(Beginning of RECORDS SUPPLIED)

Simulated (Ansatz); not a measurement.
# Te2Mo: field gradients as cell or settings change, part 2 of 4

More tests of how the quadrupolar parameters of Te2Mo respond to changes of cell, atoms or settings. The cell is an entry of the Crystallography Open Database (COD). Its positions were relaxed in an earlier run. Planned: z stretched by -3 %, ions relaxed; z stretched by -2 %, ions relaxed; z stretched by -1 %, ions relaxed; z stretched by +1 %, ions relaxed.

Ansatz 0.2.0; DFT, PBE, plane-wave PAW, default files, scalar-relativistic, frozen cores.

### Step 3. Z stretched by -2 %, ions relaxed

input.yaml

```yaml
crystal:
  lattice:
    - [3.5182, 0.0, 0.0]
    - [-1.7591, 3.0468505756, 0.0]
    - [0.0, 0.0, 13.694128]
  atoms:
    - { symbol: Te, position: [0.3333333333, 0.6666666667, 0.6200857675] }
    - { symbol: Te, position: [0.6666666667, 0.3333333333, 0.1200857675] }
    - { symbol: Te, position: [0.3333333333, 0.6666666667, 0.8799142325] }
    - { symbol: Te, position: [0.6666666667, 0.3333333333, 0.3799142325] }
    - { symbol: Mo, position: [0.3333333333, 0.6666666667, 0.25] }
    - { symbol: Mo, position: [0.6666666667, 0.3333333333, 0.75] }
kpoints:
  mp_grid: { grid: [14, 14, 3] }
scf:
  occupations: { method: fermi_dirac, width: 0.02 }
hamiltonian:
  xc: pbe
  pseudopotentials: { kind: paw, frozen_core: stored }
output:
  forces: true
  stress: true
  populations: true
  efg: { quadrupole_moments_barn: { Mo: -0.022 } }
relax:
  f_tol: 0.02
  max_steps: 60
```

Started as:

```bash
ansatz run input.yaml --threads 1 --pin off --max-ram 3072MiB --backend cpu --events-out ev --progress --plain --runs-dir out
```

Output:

(End of RECORDS SUPPLIED)

TASK ITEM: Quote the data above verbatim from its first line to the line that includes "Ansatz 0.2.0; DFT, PBE, plane-wave", with both boundary lines retained.

TASK RESPONSE:
Simulated (Ansatz); not a measurement.
# Te2Mo: field gradients as cell or settings change, part 2 of 4

More tests of how the quadrupolar parameters of Te2Mo respond to changes of cell, atoms or settings. The cell is an entry of the Crystallography Open Database (COD). Its positions were relaxed in an earlier run. Planned: z stretched by -3 %, ions relaxed; z stretched by -2 %, ions relaxed; z stretched by -1 %, ions relaxed; z stretched by +1 %, ions relaxed.

Ansatz 0.2.0; DFT, PBE, plane-wave PAW, default files, scalar-relativistic, frozen cores.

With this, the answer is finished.